## [ACTION ITEM]
Exactly retype the lines of the material from its first line to the line with "spin multiplicity 2.", including both.

## [STORED DATA]
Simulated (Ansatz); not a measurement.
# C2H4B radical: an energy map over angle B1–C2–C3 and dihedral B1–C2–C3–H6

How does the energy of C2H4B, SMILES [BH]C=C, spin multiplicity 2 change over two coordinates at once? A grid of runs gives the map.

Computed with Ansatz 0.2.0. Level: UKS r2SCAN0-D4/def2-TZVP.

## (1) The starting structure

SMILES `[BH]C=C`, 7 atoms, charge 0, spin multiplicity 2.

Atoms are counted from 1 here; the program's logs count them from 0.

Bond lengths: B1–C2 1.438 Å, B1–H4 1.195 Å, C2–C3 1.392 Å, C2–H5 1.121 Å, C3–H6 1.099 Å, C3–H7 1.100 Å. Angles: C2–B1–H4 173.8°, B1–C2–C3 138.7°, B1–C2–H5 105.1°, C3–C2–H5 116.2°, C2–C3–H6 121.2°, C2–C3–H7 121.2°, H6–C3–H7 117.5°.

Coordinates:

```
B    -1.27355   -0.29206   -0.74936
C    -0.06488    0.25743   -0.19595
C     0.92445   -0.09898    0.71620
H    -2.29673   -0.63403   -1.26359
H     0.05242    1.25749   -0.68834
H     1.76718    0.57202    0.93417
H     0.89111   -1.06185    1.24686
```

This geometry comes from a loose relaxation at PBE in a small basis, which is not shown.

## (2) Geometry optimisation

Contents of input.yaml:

## [ANSWER SPACE]
Simulated (Ansatz); not a measurement.
# C2H4B radical: an energy map over angle B1–C2–C3 and dihedral B1–C2–C3–H6

How does the energy of C2H4B, SMILES [BH]C=C, spin multiplicity 2 change over two coordinates at once? A grid of runs gives the map.

Computed with Ansatz 0.2.0. Level: UKS r2SCAN0-D4/def2-TZVP.

## (1) The starting structure

SMILES `[BH]C=C`, 7 atoms, charge 0, spin multiplicity 2.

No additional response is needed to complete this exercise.